- **SOURCE MATERIAL**
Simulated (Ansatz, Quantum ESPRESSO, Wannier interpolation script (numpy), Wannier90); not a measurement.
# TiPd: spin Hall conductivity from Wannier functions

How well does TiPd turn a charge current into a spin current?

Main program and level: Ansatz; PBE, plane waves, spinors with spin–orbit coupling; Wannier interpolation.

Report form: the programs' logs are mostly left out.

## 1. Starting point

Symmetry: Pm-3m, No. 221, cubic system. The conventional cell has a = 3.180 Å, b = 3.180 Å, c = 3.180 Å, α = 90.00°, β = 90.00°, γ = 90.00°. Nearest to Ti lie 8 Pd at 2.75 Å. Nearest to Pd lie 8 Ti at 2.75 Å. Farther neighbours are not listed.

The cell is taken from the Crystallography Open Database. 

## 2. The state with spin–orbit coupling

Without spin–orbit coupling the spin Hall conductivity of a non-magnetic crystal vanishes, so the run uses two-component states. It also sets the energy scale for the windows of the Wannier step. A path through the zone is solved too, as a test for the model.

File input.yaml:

- **ASSIGNMENT**
Copy word for word the stretch of entries above from the line that has "Report form: the" through the line that has "Without spin–orbit coupling", both ends included, and nothing outside it.

- **WRITTEN SOLUTION**
Report form: the programs' logs are mostly left out.

## 1. Starting point

Symmetry: Pm-3m, No. 221, cubic system. The conventional cell has a = 3.180 Å, b = 3.180 Å, c = 3.180 Å, α = 90.00°, β = 90.00°, γ = 90.00°. Nearest to Ti lie 8 Pd at 2.75 Å. Nearest to Pd lie 8 Ti at 2.75 Å. Farther neighbours are not listed.

The cell is taken from the Crystallography Open Database. 

## 2. The state with spin–orbit coupling

Without spin–orbit coupling the spin Hall conductivity of a non-magnetic crystal vanishes, so the run uses two-component states. It also sets the energy scale for the windows of the Wannier step. A path through the zone is solved too, as a test for the model.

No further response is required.